_Requirement_: Retype the data below without altering anything.

_Information provided_:
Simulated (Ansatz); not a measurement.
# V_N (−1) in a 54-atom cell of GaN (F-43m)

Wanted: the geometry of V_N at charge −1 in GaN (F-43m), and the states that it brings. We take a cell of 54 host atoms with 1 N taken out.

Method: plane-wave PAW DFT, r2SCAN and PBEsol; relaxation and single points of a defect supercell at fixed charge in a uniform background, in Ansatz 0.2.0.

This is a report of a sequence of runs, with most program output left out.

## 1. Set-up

_Answer space_:
Simulated (Ansatz); not a measurement.
# V_N (−1) in a 54-atom cell of GaN (F-43m)

Wanted: the geometry of V_N at charge −1 in GaN (F-43m), and the states that it brings. We take a cell of 54 host atoms with 1 N taken out.

Method: plane-wave PAW DFT, r2SCAN and PBEsol; relaxation and single points of a defect supercell at fixed charge in a uniform background, in Ansatz 0.2.0.

This is a report of a sequence of runs, with most program output left out.

## 1. Set-up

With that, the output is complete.